::::
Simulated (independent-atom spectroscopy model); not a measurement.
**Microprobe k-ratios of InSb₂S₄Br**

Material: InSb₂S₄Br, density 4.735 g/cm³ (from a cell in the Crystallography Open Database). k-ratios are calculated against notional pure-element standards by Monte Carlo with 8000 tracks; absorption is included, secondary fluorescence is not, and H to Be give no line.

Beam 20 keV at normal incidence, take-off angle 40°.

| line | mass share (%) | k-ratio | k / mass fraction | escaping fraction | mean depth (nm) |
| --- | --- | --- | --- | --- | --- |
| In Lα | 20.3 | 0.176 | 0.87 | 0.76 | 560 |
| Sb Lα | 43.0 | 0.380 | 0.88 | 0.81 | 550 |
::::

ACTION ITEM
Send back the whole listing, exactly as written.

WRITTEN SOLUTION
Simulated (independent-atom spectroscopy model); not a measurement.
**Microprobe k-ratios of InSb₂S₄Br**

Material: InSb₂S₄Br, density 4.735 g/cm³ (from a cell in the Crystallography Open Database). k-ratios are calculated against notional pure-element standards by Monte Carlo with 8000 tracks; absorption is included, secondary fluorescence is not, and H to Be give no line.

Beam 20 keV at normal incidence, take-off angle 40°.

| line | mass share (%) | k-ratio | k / mass fraction | escaping fraction | mean depth (nm) |
| --- | --- | --- | --- | --- | --- |
| In Lα | 20.3 | 0.176 | 0.87 | 0.76 | 560 |
| Sb Lα | 43.0 | 0.380 | 0.88 | 0.81 | 550 |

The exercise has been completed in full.